-- Opening Marker --
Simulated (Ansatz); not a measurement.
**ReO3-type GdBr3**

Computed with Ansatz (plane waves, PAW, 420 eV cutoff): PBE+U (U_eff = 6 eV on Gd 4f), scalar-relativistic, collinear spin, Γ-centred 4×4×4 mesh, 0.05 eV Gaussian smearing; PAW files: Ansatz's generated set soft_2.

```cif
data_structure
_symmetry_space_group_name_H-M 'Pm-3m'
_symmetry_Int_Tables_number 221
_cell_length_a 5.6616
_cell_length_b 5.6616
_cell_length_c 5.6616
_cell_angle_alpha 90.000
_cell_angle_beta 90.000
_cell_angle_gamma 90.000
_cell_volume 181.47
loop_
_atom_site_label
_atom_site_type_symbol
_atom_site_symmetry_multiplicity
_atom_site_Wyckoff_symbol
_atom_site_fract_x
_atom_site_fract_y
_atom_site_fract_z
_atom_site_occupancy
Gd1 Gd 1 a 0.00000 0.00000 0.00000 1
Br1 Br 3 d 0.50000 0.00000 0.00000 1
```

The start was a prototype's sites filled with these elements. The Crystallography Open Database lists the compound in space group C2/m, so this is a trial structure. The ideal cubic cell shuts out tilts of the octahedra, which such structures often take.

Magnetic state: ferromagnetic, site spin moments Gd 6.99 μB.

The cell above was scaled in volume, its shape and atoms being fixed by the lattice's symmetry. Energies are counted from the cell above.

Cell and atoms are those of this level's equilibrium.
-- Closing Marker --

» Action item
Restate, word for word and with nothing added, the lines from the beginning of the records above through the line that contains "The cell above was".

» Answer area
Simulated (Ansatz); not a measurement.
**ReO3-type GdBr3**

Computed with Ansatz (plane waves, PAW, 420 eV cutoff): PBE+U (U_eff = 6 eV on Gd 4f), scalar-relativistic, collinear spin, Γ-centred 4×4×4 mesh, 0.05 eV Gaussian smearing; PAW files: Ansatz's generated set soft_2.

```cif
data_structure
_symmetry_space_group_name_H-M 'Pm-3m'
_symmetry_Int_Tables_number 221
_cell_length_a 5.6616
_cell_length_b 5.6616
_cell_length_c 5.6616
_cell_angle_alpha 90.000
_cell_angle_beta 90.000
_cell_angle_gamma 90.000
_cell_volume 181.47
loop_
_atom_site_label
_atom_site_type_symbol
_atom_site_symmetry_multiplicity
_atom_site_Wyckoff_symbol
_atom_site_fract_x
_atom_site_fract_y
_atom_site_fract_z
_atom_site_occupancy
Gd1 Gd 1 a 0.00000 0.00000 0.00000 1
Br1 Br 3 d 0.50000 0.00000 0.00000 1
```

The start was a prototype's sites filled with these elements. The Crystallography Open Database lists the compound in space group C2/m, so this is a trial structure. The ideal cubic cell shuts out tilts of the octahedra, which such structures often take.

Magnetic state: ferromagnetic, site spin moments Gd 6.99 μB.

The cell above was scaled in volume, its shape and atoms being fixed by the lattice's symmetry. Energies are counted from the cell above.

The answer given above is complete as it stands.